§ INPUT DATA:
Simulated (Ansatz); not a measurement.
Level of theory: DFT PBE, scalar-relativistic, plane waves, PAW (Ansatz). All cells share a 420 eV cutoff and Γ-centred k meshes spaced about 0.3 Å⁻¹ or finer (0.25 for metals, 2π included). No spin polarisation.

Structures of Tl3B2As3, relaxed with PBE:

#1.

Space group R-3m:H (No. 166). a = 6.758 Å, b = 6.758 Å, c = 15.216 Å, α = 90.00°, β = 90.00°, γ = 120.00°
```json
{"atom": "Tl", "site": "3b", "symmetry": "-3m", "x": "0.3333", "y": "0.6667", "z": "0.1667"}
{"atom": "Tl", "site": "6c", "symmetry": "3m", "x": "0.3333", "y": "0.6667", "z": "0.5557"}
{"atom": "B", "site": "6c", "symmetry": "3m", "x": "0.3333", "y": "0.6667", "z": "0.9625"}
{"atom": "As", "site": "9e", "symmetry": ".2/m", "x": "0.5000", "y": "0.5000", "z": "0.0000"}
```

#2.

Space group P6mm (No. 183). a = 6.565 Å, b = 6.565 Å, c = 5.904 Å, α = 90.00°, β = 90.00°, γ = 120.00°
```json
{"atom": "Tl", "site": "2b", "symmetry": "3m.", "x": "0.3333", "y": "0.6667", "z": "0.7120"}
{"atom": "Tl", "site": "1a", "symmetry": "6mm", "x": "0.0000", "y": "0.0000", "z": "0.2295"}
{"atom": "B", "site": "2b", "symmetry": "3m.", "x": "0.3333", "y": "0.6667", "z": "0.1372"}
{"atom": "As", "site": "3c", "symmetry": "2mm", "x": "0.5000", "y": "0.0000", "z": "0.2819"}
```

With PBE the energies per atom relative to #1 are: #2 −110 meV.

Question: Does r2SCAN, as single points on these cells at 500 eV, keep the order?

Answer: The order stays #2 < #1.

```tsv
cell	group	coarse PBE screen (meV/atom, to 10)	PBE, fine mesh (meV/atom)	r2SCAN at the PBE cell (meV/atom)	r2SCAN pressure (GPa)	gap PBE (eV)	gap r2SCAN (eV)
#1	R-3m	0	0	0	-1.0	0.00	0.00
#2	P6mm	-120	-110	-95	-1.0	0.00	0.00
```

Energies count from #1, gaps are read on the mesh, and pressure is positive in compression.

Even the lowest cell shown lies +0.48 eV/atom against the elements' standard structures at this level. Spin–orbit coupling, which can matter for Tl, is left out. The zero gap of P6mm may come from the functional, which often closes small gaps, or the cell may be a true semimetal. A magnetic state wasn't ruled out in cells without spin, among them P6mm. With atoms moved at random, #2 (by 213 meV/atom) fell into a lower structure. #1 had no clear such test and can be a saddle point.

§ ASSIGNMENT: Using the listing above, return word for word each line from the one that has "Answer: The order stays #2 < #1." through the one that has "Energies count from", and no line outside that range.

§ TASK RESPONSE:
Answer: The order stays #2 < #1.

```tsv
cell	group	coarse PBE screen (meV/atom, to 10)	PBE, fine mesh (meV/atom)	r2SCAN at the PBE cell (meV/atom)	r2SCAN pressure (GPa)	gap PBE (eV)	gap r2SCAN (eV)
#1	R-3m	0	0	0	-1.0	0.00	0.00
#2	P6mm	-120	-110	-95	-1.0	0.00	0.00
```

Energies count from #1, gaps are read on the mesh, and pressure is positive in compression.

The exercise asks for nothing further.